*** Block opens ***

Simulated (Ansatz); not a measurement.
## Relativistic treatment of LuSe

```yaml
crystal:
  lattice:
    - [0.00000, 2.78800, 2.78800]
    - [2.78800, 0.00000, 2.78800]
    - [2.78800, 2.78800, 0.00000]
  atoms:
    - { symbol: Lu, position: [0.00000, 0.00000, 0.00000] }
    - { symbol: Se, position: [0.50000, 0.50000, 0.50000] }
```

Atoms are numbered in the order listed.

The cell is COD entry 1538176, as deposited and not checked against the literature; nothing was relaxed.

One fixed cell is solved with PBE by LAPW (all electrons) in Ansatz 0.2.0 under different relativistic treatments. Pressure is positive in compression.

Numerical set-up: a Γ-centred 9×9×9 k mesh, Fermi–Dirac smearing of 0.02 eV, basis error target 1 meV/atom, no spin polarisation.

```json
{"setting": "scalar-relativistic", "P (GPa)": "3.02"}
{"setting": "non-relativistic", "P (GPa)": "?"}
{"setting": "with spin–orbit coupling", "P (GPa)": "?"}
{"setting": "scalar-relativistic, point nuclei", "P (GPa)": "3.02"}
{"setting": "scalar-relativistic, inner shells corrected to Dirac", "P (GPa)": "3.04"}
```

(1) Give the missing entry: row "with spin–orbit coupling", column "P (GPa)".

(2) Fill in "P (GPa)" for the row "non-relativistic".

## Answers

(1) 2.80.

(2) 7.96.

*** Block closes ***

WORK ORDER:
Write out exactly the lines from the beginning of the material above through the line with "One fixed cell", including both and omitting all others.

RESPONSE BOX:
Simulated (Ansatz); not a measurement.
## Relativistic treatment of LuSe

```yaml
crystal:
  lattice:
    - [0.00000, 2.78800, 2.78800]
    - [2.78800, 0.00000, 2.78800]
    - [2.78800, 2.78800, 0.00000]
  atoms:
    - { symbol: Lu, position: [0.00000, 0.00000, 0.00000] }
    - { symbol: Se, position: [0.50000, 0.50000, 0.50000] }
```

Atoms are numbered in the order listed.

The cell is COD entry 1538176, as deposited and not checked against the literature; nothing was relaxed.

One fixed cell is solved with PBE by LAPW (all electrons) in Ansatz 0.2.0 under different relativistic treatments. Pressure is positive in compression.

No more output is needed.